GIVEN INFORMATION:
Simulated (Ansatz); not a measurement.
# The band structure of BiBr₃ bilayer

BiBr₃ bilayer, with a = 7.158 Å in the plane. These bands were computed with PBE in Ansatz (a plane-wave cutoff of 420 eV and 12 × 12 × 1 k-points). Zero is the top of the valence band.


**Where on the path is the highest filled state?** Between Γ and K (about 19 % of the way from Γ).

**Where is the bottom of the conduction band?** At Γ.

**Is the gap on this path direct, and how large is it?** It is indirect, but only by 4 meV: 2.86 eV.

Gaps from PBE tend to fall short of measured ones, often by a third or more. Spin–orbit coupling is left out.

WORK TASK:
For this exercise, please copy exactly the lines of the material above from its first line through the line where "meV: 2.86 eV." appears.

ANSWER BOX:
Simulated (Ansatz); not a measurement.
# The band structure of BiBr₃ bilayer

BiBr₃ bilayer, with a = 7.158 Å in the plane. These bands were computed with PBE in Ansatz (a plane-wave cutoff of 420 eV and 12 × 12 × 1 k-points). Zero is the top of the valence band.


**Where on the path is the highest filled state?** Between Γ and K (about 19 % of the way from Γ).

**Where is the bottom of the conduction band?** At Γ.

**Is the gap on this path direct, and how large is it?** It is indirect, but only by 4 meV: 2.86 eV.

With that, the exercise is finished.